#### SUPPLIED INFORMATION:
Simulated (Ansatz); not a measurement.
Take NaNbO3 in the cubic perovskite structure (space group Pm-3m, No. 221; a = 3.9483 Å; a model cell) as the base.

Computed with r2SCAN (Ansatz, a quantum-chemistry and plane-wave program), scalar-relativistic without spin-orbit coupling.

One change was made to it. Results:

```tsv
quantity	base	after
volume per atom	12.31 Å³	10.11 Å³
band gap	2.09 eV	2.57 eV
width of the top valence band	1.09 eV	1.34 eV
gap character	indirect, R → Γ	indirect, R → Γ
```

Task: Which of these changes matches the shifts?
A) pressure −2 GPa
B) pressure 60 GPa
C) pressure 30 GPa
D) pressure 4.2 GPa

#### ASSIGNED TASK:
Retype all the material above precisely, with no line left out.

#### WRITTEN REPLY:
Simulated (Ansatz); not a measurement.
Take NaNbO3 in the cubic perovskite structure (space group Pm-3m, No. 221; a = 3.9483 Å; a model cell) as the base.

Computed with r2SCAN (Ansatz, a quantum-chemistry and plane-wave program), scalar-relativistic without spin-orbit coupling.

One change was made to it. Results:

```tsv
quantity	base	after
volume per atom	12.31 Å³	10.11 Å³
band gap	2.09 eV	2.57 eV
width of the top valence band	1.09 eV	1.34 eV
gap character	indirect, R → Γ	indirect, R → Γ
```

Task: Which of these changes matches the shifts?
A) pressure −2 GPa
B) pressure 60 GPa
C) pressure 30 GPa
D) pressure 4.2 GPa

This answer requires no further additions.